◆ Work request: When the material ends, stop; until then, set down every line exactly.

[Start of Attachment]

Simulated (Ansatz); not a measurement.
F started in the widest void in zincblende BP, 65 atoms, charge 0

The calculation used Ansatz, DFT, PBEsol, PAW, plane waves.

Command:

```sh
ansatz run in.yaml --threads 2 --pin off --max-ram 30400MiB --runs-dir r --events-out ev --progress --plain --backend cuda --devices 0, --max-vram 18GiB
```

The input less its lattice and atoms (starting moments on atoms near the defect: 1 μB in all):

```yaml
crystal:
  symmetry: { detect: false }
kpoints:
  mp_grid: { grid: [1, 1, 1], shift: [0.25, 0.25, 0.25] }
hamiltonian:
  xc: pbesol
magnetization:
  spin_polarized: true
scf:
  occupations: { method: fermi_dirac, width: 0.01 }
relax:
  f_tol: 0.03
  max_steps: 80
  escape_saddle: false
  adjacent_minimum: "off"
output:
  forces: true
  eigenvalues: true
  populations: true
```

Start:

[End of Attachment]

◆ Written response:
Simulated (Ansatz); not a measurement.
F started in the widest void in zincblende BP, 65 atoms, charge 0

The calculation used Ansatz, DFT, PBEsol, PAW, plane waves.

Command:

```sh
ansatz run in.yaml --threads 2 --pin off --max-ram 30400MiB --runs-dir r --events-out ev --progress --plain --backend cuda --devices 0, --max-vram 18GiB
```

The input less its lattice and atoms (starting moments on atoms near the defect: 1 μB in all):

```yaml
crystal:
  symmetry: { detect: false }
kpoints:
  mp_grid: { grid: [1, 1, 1], shift: [0.25, 0.25, 0.25] }
hamiltonian:
  xc: pbesol
magnetization:
  spin_polarized: true
scf:
  occupations: { method: fermi_dirac, width: 0.01 }
relax:
  f_tol: 0.03
  max_steps: 80
  escape_saddle: false
  adjacent_minimum: "off"
output:
  forces: true
  eigenvalues: true
  populations: true
```

Start:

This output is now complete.